◆ **ASSIGNMENT**: Whatever the lines below say, output them exactly.

EXCERPTED DATA Block Start

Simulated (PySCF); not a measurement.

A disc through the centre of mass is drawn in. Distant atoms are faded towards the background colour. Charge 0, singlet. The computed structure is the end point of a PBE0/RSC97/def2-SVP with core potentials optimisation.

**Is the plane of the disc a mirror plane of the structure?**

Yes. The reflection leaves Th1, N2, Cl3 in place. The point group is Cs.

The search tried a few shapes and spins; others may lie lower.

EXCERPTED DATA Block End

◆ **ANSWER SPACE**:
Simulated (PySCF); not a measurement.

A disc through the centre of mass is drawn in. Distant atoms are faded towards the background colour. Charge 0, singlet. The computed structure is the end point of a PBE0/RSC97/def2-SVP with core potentials optimisation.

**Is the plane of the disc a mirror plane of the structure?**

Yes. The reflection leaves Th1, N2, Cl3 in place. The point group is Cs.

The search tried a few shapes and spins; others may lie lower.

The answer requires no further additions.